### Action item
For the records below, output each line exactly as it appears, from the first through the line with "System: SnAs, 1".

* * * *

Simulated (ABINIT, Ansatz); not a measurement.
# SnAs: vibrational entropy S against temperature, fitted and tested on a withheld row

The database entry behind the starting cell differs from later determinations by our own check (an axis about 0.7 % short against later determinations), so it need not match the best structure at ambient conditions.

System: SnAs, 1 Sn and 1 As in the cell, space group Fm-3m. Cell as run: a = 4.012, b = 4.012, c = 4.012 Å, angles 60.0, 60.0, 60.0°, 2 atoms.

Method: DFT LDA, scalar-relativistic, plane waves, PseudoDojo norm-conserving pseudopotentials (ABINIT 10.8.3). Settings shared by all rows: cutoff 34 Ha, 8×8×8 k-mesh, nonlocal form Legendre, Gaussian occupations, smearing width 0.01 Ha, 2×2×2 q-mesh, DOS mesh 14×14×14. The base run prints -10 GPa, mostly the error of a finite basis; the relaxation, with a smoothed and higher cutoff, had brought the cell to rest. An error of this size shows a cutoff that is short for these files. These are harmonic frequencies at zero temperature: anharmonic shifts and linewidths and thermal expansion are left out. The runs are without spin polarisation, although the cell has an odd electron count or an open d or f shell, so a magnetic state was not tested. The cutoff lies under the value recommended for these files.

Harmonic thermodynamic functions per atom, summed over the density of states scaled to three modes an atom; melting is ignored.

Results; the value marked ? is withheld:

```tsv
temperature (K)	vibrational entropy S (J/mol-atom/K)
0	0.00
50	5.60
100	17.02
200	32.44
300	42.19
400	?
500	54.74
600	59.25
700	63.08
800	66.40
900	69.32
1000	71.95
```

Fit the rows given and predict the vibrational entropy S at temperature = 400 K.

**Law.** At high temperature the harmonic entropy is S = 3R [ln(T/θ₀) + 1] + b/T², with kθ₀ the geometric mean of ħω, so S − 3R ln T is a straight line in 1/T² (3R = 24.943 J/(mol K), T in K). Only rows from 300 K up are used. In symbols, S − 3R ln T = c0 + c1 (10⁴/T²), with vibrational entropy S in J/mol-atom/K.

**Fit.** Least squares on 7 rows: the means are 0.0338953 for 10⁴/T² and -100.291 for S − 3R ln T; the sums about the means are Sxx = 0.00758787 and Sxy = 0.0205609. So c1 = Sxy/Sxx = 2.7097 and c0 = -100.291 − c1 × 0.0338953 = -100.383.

* * * *

### Task answer
Simulated (ABINIT, Ansatz); not a measurement.
# SnAs: vibrational entropy S against temperature, fitted and tested on a withheld row

The database entry behind the starting cell differs from later determinations by our own check (an axis about 0.7 % short against later determinations), so it need not match the best structure at ambient conditions.

System: SnAs, 1 Sn and 1 As in the cell, space group Fm-3m. Cell as run: a = 4.012, b = 4.012, c = 4.012 Å, angles 60.0, 60.0, 60.0°, 2 atoms.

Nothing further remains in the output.